#### WORK ITEM:
Up to and including the line with "### 13 Shieldings, start: revPBE/pcSseg-1", reproduce the listing below exactly, beginning at its first line.

━━━━━━━━

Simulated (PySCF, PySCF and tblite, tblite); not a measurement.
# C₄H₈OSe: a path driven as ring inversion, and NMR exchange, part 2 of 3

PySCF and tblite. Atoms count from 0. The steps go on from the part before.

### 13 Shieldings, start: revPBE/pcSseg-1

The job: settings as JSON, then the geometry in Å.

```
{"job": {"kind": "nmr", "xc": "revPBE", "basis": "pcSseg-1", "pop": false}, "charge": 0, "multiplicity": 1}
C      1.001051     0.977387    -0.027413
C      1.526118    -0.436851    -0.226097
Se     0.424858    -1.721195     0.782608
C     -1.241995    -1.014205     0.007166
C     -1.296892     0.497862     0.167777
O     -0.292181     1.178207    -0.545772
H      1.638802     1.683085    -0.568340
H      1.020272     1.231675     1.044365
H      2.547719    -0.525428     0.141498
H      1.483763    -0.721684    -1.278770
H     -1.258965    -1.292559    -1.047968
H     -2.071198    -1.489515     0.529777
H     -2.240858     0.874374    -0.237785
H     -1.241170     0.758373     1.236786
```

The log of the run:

━━━━━━━━

#### TASK SOLUTION:
Simulated (PySCF, PySCF and tblite, tblite); not a measurement.
# C₄H₈OSe: a path driven as ring inversion, and NMR exchange, part 2 of 3

PySCF and tblite. Atoms count from 0. The steps go on from the part before.

### 13 Shieldings, start: revPBE/pcSseg-1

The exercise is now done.